▸ EXERCISE:
All lines before the one containing "Functionals compared on", plus that line itself, are to be printed exactly as they appear below.

▸ RECORDED INFORMATION:
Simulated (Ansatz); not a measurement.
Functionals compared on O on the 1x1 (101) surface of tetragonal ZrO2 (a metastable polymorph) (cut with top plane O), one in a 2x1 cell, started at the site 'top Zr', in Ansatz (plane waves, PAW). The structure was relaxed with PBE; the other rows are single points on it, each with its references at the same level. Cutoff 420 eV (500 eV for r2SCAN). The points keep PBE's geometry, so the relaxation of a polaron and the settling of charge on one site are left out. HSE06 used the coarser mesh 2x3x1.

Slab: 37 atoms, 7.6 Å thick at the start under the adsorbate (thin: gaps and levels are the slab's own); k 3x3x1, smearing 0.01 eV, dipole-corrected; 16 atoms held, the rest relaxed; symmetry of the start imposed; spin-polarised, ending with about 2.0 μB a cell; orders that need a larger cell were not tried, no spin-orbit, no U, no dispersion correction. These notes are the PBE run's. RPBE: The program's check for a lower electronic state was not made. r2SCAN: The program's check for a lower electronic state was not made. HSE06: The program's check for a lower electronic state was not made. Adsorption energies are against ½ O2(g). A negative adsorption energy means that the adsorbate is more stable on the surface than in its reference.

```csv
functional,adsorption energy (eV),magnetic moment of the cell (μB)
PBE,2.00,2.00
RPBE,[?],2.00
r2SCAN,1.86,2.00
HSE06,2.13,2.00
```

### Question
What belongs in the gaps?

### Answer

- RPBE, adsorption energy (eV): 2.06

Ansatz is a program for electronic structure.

▸ TASK OUTPUT:
Simulated (Ansatz); not a measurement.
Functionals compared on O on the 1x1 (101) surface of tetragonal ZrO2 (a metastable polymorph) (cut with top plane O), one in a 2x1 cell, started at the site 'top Zr', in Ansatz (plane waves, PAW). The structure was relaxed with PBE; the other rows are single points on it, each with its references at the same level. Cutoff 420 eV (500 eV for r2SCAN). The points keep PBE's geometry, so the relaxation of a polaron and the settling of charge on one site are left out. HSE06 used the coarser mesh 2x3x1.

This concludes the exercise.